Brief. Each line from the opening of the records that follow to the line with "Program: Ansatz 0.2.0" needs to be written out exactly. Add nothing.

Provided material.
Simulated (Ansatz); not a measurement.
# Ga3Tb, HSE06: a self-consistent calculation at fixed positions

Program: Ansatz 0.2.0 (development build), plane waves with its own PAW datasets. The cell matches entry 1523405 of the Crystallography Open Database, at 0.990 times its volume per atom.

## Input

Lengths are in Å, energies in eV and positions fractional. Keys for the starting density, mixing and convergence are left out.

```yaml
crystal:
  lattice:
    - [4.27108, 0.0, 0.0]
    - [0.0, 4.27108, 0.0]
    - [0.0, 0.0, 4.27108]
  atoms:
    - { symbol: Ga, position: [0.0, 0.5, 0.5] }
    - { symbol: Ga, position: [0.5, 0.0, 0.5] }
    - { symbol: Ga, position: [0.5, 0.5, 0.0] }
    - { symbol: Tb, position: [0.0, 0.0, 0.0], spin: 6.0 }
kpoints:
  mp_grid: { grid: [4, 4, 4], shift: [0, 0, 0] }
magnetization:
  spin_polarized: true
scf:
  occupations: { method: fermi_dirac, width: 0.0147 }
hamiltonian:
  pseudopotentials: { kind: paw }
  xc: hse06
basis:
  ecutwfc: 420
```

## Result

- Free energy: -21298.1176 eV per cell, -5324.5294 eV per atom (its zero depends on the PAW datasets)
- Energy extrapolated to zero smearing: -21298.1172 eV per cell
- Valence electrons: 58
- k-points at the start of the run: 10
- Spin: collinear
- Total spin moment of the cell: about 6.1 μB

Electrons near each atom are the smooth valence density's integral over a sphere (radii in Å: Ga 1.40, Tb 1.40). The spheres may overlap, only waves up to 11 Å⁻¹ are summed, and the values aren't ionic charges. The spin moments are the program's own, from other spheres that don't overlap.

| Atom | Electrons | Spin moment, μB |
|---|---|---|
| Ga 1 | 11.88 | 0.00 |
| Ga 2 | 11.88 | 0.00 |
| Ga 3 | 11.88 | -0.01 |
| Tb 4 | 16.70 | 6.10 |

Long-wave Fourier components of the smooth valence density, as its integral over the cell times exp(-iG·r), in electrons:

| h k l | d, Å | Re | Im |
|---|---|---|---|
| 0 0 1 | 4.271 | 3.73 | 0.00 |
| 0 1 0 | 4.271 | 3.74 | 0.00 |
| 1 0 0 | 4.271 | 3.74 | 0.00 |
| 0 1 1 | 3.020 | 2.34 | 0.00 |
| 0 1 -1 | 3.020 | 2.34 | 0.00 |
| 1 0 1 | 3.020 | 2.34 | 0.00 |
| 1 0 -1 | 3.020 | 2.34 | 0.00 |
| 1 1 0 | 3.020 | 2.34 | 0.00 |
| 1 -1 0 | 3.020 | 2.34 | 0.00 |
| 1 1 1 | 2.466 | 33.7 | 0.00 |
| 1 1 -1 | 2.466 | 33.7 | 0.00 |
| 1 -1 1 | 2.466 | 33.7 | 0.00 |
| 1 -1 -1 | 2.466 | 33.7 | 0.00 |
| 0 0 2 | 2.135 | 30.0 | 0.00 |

Exercise output.
Simulated (Ansatz); not a measurement.
# Ga3Tb, HSE06: a self-consistent calculation at fixed positions

Program: Ansatz 0.2.0 (development build), plane waves with its own PAW datasets. The cell matches entry 1523405 of the Crystallography Open Database, at 0.990 times its volume per atom.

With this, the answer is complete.